**Requirement:**
Reproduce exactly the lines from the top of the records below through the line holding "The cell comes".

---- Supplied material

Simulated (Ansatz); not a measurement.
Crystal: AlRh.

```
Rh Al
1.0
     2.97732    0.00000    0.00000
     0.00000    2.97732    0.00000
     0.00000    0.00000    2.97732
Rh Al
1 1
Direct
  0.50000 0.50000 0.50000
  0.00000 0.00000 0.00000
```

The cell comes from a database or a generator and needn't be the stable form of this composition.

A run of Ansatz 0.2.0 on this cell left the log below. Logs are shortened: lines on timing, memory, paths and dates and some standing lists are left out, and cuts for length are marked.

--------

**Response:**
Simulated (Ansatz); not a measurement.
Crystal: AlRh.

```
Rh Al
1.0
     2.97732    0.00000    0.00000
     0.00000    2.97732    0.00000
     0.00000    0.00000    2.97732
Rh Al
1 1
Direct
  0.50000 0.50000 0.50000
  0.00000 0.00000 0.00000
```

The cell comes from a database or a generator and needn't be the stable form of this composition.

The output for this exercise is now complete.